___ Supplied information ___

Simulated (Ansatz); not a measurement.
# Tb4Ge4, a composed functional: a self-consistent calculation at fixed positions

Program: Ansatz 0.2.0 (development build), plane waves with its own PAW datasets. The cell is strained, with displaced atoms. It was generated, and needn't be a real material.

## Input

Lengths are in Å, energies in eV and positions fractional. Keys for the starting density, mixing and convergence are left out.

___

Work instruction |
Retype each entry exactly, missing none.

Task answer |
Simulated (Ansatz); not a measurement.
# Tb4Ge4, a composed functional: a self-consistent calculation at fixed positions

Program: Ansatz 0.2.0 (development build), plane waves with its own PAW datasets. The cell is strained, with displaced atoms. It was generated, and needn't be a real material.

## Input

Lengths are in Å, energies in eV and positions fractional. Keys for the starting density, mixing and convergence are left out.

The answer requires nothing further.